▼
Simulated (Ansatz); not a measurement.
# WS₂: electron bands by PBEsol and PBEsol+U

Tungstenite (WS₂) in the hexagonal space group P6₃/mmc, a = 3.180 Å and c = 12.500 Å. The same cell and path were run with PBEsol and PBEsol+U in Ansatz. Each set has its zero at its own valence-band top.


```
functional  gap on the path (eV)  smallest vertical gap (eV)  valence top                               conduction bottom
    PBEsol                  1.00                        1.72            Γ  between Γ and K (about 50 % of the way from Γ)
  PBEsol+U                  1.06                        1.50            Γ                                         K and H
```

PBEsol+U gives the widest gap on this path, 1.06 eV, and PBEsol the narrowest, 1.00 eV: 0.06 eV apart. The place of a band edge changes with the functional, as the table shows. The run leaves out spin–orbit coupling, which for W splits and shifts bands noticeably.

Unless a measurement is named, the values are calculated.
▲

Work request. Give back exactly the lines of the listing above that run from the line with "# WS₂: electron bands by PBEsol and PBEsol+U" to the line with "PBEsol+U gives the", inclusive.

Task output.
# WS₂: electron bands by PBEsol and PBEsol+U

Tungstenite (WS₂) in the hexagonal space group P6₃/mmc, a = 3.180 Å and c = 12.500 Å. The same cell and path were run with PBEsol and PBEsol+U in Ansatz. Each set has its zero at its own valence-band top.


```
functional  gap on the path (eV)  smallest vertical gap (eV)  valence top                               conduction bottom
    PBEsol                  1.00                        1.72            Γ  between Γ and K (about 50 % of the way from Γ)
  PBEsol+U                  1.06                        1.50            Γ                                         K and H
```

PBEsol+U gives the widest gap on this path, 1.06 eV, and PBEsol the narrowest, 1.00 eV: 0.06 eV apart. The place of a band edge changes with the functional, as the table shows. The run leaves out spin–orbit coupling, which for W splits and shifts bands noticeably.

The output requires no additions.